**REQUIRED ACTION**
Retype, exactly as they appear below, the lines between the line holding "Program: Ansatz 0.2.0." and the line holding "## (1) The starting structure", both ends included.

**DATA EXCERPTS**
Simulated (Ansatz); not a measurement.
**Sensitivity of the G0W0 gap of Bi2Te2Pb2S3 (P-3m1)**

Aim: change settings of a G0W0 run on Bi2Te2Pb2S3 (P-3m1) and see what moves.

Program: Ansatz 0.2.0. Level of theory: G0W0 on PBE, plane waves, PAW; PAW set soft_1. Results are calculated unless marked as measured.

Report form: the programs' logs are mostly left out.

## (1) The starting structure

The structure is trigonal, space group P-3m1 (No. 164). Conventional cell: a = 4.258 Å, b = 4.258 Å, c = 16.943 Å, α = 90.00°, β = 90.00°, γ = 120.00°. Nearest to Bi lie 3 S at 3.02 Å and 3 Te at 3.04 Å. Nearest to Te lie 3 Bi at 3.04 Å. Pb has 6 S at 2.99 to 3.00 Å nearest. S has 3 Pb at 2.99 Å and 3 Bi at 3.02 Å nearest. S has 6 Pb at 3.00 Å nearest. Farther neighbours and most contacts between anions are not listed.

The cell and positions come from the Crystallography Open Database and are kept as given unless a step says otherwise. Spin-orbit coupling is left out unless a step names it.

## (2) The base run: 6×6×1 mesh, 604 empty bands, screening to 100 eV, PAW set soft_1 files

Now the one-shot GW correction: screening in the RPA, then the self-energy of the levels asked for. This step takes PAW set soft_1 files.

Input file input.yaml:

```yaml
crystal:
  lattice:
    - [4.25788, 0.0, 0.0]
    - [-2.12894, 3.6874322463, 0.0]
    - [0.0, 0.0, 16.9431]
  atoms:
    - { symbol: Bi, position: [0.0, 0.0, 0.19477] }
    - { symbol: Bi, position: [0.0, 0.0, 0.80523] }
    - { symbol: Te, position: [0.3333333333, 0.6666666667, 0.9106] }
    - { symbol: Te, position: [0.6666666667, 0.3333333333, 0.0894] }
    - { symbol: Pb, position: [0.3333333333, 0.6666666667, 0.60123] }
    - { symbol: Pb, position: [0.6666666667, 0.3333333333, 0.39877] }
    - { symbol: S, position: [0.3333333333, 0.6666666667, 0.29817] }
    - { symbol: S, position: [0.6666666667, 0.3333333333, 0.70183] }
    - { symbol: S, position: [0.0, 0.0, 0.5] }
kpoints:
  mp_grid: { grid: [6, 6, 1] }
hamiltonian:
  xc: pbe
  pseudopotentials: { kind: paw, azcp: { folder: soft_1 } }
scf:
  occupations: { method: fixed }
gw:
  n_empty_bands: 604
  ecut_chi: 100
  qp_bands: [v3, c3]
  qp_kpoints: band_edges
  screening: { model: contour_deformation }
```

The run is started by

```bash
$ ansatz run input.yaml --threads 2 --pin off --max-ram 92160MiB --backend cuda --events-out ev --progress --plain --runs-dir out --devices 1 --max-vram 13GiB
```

**YOUR RESPONSE**
Program: Ansatz 0.2.0. Level of theory: G0W0 on PBE, plane waves, PAW; PAW set soft_1. Results are calculated unless marked as measured.

Report form: the programs' logs are mostly left out.

## (1) The starting structure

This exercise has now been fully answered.